### MATERIAL PROVIDED:
-------
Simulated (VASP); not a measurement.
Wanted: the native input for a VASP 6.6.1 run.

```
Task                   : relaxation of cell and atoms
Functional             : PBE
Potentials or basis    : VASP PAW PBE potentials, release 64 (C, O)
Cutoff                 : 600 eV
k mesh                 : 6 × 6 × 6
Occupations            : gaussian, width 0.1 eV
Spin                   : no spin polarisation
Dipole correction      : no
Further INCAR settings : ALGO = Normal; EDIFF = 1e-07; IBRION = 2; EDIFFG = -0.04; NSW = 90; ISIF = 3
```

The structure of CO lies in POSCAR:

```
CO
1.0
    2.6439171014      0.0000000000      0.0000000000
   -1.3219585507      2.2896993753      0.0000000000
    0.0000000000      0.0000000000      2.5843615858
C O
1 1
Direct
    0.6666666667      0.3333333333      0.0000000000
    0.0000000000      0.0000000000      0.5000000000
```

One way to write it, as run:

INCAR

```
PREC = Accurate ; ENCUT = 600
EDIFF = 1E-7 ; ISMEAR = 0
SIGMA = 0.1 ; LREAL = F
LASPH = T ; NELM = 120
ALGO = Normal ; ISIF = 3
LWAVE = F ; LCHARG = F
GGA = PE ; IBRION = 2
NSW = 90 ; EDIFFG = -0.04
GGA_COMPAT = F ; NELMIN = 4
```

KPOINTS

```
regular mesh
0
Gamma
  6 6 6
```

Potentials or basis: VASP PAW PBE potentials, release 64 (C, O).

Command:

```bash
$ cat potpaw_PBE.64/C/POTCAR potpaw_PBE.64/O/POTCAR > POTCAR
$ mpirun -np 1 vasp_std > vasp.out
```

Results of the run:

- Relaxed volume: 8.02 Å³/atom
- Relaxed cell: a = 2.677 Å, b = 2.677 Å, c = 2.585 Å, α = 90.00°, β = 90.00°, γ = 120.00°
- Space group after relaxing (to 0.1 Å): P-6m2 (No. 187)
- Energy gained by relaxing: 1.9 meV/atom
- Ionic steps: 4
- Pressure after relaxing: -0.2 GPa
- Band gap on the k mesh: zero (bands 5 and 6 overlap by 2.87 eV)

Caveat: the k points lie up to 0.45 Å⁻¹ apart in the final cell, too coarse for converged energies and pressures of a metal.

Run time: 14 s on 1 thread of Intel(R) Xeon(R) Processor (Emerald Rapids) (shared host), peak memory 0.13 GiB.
-------

### ACTION ITEM:
With the first line of the records as the start and the line holding "Caveat: the k" as the end, please copy exactly those lines and no others.

### ANSWER AREA:
Simulated (VASP); not a measurement.
Wanted: the native input for a VASP 6.6.1 run.

```
Task                   : relaxation of cell and atoms
Functional             : PBE
Potentials or basis    : VASP PAW PBE potentials, release 64 (C, O)
Cutoff                 : 600 eV
k mesh                 : 6 × 6 × 6
Occupations            : gaussian, width 0.1 eV
Spin                   : no spin polarisation
Dipole correction      : no
Further INCAR settings : ALGO = Normal; EDIFF = 1e-07; IBRION = 2; EDIFFG = -0.04; NSW = 90; ISIF = 3
```

The structure of CO lies in POSCAR:

```
CO
1.0
    2.6439171014      0.0000000000      0.0000000000
   -1.3219585507      2.2896993753      0.0000000000
    0.0000000000      0.0000000000      2.5843615858
C O
1 1
Direct
    0.6666666667      0.3333333333      0.0000000000
    0.0000000000      0.0000000000      0.5000000000
```

One way to write it, as run:

INCAR

```
PREC = Accurate ; ENCUT = 600
EDIFF = 1E-7 ; ISMEAR = 0
SIGMA = 0.1 ; LREAL = F
LASPH = T ; NELM = 120
ALGO = Normal ; ISIF = 3
LWAVE = F ; LCHARG = F
GGA = PE ; IBRION = 2
NSW = 90 ; EDIFFG = -0.04
GGA_COMPAT = F ; NELMIN = 4
```

KPOINTS

```
regular mesh
0
Gamma
  6 6 6
```

Potentials or basis: VASP PAW PBE potentials, release 64 (C, O).

Command:

```bash
$ cat potpaw_PBE.64/C/POTCAR potpaw_PBE.64/O/POTCAR > POTCAR
$ mpirun -np 1 vasp_std > vasp.out
```

Results of the run:

- Relaxed volume: 8.02 Å³/atom
- Relaxed cell: a = 2.677 Å, b = 2.677 Å, c = 2.585 Å, α = 90.00°, β = 90.00°, γ = 120.00°
- Space group after relaxing (to 0.1 Å): P-6m2 (No. 187)
- Energy gained by relaxing: 1.9 meV/atom
- Ionic steps: 4
- Pressure after relaxing: -0.2 GPa
- Band gap on the k mesh: zero (bands 5 and 6 overlap by 2.87 eV)

Caveat: the k points lie up to 0.45 Å⁻¹ apart in the final cell, too coarse for converged energies and pressures of a metal.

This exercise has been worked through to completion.